**WORK TASK:** After locating the line with "Atom | Electrons |" in the data that follows, return it and every later line exactly, up to and including the line with "O 3 | 5.75 |".

**RECORDED DATA:**
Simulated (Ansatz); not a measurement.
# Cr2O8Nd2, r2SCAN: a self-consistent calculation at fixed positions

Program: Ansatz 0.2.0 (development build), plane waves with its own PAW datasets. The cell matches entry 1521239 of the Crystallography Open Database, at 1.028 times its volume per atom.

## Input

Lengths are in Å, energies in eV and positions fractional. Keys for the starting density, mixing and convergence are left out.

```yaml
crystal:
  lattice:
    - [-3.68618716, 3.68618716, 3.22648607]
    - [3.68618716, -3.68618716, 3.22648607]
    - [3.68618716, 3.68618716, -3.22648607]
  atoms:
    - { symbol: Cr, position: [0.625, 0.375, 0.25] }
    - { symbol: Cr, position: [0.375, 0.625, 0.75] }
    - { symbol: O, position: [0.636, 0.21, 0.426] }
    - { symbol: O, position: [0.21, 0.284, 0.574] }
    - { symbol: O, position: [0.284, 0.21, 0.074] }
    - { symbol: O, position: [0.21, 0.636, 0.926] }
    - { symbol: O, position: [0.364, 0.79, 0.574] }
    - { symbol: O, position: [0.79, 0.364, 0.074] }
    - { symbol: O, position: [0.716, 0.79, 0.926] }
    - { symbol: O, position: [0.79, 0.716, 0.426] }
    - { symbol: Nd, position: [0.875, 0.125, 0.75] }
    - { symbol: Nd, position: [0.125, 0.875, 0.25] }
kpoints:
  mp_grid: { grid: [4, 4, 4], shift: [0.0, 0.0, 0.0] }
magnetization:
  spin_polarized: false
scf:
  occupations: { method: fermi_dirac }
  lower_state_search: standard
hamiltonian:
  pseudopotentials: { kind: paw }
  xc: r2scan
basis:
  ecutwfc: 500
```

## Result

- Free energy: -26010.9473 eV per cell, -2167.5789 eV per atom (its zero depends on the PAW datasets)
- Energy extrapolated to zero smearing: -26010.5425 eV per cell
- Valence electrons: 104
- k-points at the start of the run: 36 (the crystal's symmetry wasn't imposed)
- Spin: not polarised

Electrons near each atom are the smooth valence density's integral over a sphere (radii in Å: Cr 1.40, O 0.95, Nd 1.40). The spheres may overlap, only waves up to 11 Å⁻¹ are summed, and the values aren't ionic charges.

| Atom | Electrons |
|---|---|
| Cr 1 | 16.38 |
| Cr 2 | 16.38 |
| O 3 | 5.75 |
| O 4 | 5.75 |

**ANSWER BOX:**
| Atom | Electrons |
|---|---|
| Cr 1 | 16.38 |
| Cr 2 | 16.38 |
| O 3 | 5.75 |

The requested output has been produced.